* [RECORDS SUPPLIED]
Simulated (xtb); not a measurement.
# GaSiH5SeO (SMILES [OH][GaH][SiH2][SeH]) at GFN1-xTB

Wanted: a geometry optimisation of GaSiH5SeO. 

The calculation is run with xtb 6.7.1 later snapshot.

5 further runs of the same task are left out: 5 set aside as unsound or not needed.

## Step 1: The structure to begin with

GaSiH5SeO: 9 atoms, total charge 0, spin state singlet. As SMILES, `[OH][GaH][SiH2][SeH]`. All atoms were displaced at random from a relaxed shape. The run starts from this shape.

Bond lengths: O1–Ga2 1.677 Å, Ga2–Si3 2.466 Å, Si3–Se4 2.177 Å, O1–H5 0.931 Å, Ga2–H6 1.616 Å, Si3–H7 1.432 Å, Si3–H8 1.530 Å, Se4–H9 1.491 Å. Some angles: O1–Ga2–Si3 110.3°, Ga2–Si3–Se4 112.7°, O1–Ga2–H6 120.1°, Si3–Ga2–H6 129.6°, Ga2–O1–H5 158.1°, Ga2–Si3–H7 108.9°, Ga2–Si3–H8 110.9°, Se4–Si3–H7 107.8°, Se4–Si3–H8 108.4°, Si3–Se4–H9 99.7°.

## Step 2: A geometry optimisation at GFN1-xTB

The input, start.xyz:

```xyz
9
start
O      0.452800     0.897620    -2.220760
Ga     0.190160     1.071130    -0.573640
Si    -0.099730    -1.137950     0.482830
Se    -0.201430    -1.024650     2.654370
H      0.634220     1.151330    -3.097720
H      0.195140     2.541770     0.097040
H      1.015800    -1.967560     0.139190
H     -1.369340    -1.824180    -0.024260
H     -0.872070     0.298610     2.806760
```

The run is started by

* [BRIEF] For this exercise, the records above must be returned exactly.

* [TASK OUTPUT]
Simulated (xtb); not a measurement.
# GaSiH5SeO (SMILES [OH][GaH][SiH2][SeH]) at GFN1-xTB

Wanted: a geometry optimisation of GaSiH5SeO. 

The calculation is run with xtb 6.7.1 later snapshot.

5 further runs of the same task are left out: 5 set aside as unsound or not needed.

## Step 1: The structure to begin with

GaSiH5SeO: 9 atoms, total charge 0, spin state singlet. As SMILES, `[OH][GaH][SiH2][SeH]`. All atoms were displaced at random from a relaxed shape. The run starts from this shape.

Bond lengths: O1–Ga2 1.677 Å, Ga2–Si3 2.466 Å, Si3–Se4 2.177 Å, O1–H5 0.931 Å, Ga2–H6 1.616 Å, Si3–H7 1.432 Å, Si3–H8 1.530 Å, Se4–H9 1.491 Å. Some angles: O1–Ga2–Si3 110.3°, Ga2–Si3–Se4 112.7°, O1–Ga2–H6 120.1°, Si3–Ga2–H6 129.6°, Ga2–O1–H5 158.1°, Ga2–Si3–H7 108.9°, Ga2–Si3–H8 110.9°, Se4–Si3–H7 107.8°, Se4–Si3–H8 108.4°, Si3–Se4–H9 99.7°.

## Step 2: A geometry optimisation at GFN1-xTB

The input, start.xyz:

```xyz
9
start
O      0.452800     0.897620    -2.220760
Ga     0.190160     1.071130    -0.573640
Si    -0.099730    -1.137950     0.482830
Se    -0.201430    -1.024650     2.654370
H      0.634220     1.151330    -3.097720
H      0.195140     2.541770     0.097040
H      1.015800    -1.967560     0.139190
H     -1.369340    -1.824180    -0.024260
H     -0.872070     0.298610     2.806760
```

The run is started by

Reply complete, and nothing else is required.